• Work request: Give back exactly the lines of the data below, starting with the line that has "54.455 | 100.0 |" and going on through the line that has "Q: What are".

>>>>>
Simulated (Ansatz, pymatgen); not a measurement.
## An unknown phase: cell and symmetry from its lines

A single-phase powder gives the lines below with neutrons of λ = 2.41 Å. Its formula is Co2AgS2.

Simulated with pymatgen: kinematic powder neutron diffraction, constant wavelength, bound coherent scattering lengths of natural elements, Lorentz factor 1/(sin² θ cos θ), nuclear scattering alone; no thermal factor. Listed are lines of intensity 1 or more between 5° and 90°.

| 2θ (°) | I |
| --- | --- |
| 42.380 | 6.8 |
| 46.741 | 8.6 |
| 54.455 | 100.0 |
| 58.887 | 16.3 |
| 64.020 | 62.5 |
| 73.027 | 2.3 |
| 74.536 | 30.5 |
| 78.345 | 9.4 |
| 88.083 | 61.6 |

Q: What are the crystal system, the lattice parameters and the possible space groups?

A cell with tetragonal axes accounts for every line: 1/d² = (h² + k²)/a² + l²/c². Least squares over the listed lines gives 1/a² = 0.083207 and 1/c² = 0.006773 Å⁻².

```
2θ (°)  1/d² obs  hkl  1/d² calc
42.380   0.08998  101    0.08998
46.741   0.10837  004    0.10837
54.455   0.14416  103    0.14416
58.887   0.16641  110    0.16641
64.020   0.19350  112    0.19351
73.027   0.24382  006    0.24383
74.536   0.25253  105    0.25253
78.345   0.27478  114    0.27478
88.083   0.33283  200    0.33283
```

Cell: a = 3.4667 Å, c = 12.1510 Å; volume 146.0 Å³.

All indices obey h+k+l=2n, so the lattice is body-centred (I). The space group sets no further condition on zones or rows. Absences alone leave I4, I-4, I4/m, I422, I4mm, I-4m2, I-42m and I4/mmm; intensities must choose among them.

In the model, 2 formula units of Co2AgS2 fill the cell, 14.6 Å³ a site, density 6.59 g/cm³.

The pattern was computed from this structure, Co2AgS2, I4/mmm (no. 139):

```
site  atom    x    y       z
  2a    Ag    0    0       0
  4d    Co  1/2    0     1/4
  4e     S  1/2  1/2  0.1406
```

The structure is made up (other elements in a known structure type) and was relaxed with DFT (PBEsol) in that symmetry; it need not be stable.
<<<<<

• Exercise result:
| 54.455 | 100.0 |
| 58.887 | 16.3 |
| 64.020 | 62.5 |
| 73.027 | 2.3 |
| 74.536 | 30.5 |
| 78.345 | 9.4 |
| 88.083 | 61.6 |

Q: What are the crystal system, the lattice parameters and the possible space groups?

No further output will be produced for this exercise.